**Required action**
Every entry here needs to be repeated exactly.

**Record excerpts**
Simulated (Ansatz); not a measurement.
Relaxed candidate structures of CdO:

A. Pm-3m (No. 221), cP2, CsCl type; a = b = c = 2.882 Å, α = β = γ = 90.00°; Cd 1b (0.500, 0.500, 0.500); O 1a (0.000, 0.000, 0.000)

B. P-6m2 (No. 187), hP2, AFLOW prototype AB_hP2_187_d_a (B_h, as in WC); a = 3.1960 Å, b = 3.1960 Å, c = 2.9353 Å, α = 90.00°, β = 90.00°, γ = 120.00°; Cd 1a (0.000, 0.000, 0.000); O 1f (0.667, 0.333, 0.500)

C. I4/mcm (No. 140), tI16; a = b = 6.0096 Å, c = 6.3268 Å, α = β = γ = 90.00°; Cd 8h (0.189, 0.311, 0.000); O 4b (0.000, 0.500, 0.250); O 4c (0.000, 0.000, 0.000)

**Response**
Simulated (Ansatz); not a measurement.
Relaxed candidate structures of CdO:

A. Pm-3m (No. 221), cP2, CsCl type; a = b = c = 2.882 Å, α = β = γ = 90.00°; Cd 1b (0.500, 0.500, 0.500); O 1a (0.000, 0.000, 0.000)

B. P-6m2 (No. 187), hP2, AFLOW prototype AB_hP2_187_d_a (B_h, as in WC); a = 3.1960 Å, b = 3.1960 Å, c = 2.9353 Å, α = 90.00°, β = 90.00°, γ = 120.00°; Cd 1a (0.000, 0.000, 0.000); O 1f (0.667, 0.333, 0.500)

C. I4/mcm (No. 140), tI16; a = b = 6.0096 Å, c = 6.3268 Å, α = β = γ = 90.00°; Cd 8h (0.189, 0.311, 0.000); O 4b (0.000, 0.500, 0.250); O 4c (0.000, 0.000, 0.000)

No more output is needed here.